Data to examine Block Start

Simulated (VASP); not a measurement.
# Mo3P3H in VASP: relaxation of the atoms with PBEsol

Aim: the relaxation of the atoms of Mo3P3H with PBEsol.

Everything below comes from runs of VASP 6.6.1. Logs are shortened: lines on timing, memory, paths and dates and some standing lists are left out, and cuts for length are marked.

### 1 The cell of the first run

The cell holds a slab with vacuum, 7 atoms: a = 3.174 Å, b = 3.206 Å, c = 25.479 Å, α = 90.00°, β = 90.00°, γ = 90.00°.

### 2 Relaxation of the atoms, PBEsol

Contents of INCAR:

Data to examine Block End

Task item
Print each record from the listing above exactly as it was given.

Task response
Simulated (VASP); not a measurement.
# Mo3P3H in VASP: relaxation of the atoms with PBEsol

Aim: the relaxation of the atoms of Mo3P3H with PBEsol.

Everything below comes from runs of VASP 6.6.1. Logs are shortened: lines on timing, memory, paths and dates and some standing lists are left out, and cuts for length are marked.

### 1 The cell of the first run

The cell holds a slab with vacuum, 7 atoms: a = 3.174 Å, b = 3.206 Å, c = 25.479 Å, α = 90.00°, β = 90.00°, γ = 90.00°.

### 2 Relaxation of the atoms, PBEsol

Contents of INCAR:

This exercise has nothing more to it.